*** LISTED RECORDS ***
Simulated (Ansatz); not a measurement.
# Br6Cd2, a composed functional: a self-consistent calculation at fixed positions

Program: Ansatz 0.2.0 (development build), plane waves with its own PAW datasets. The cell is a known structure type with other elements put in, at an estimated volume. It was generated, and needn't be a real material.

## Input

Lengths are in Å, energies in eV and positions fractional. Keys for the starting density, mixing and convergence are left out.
*** End of LISTED RECORDS ***

> [ACTION ITEM]
Recopy all the entries faithfully, leaving none out.

> [TASK RESPONSE]
Simulated (Ansatz); not a measurement.
# Br6Cd2, a composed functional: a self-consistent calculation at fixed positions

Program: Ansatz 0.2.0 (development build), plane waves with its own PAW datasets. The cell is a known structure type with other elements put in, at an estimated volume. It was generated, and needn't be a real material.

## Input

Lengths are in Å, energies in eV and positions fractional. Keys for the starting density, mixing and convergence are left out.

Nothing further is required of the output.